Action item:
Please set down the entire listing exactly.

--- --- ---
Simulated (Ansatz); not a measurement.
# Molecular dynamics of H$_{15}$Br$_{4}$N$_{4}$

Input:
--- --- ---

Written solution:
Simulated (Ansatz); not a measurement.
# Molecular dynamics of H$_{15}$Br$_{4}$N$_{4}$

Input:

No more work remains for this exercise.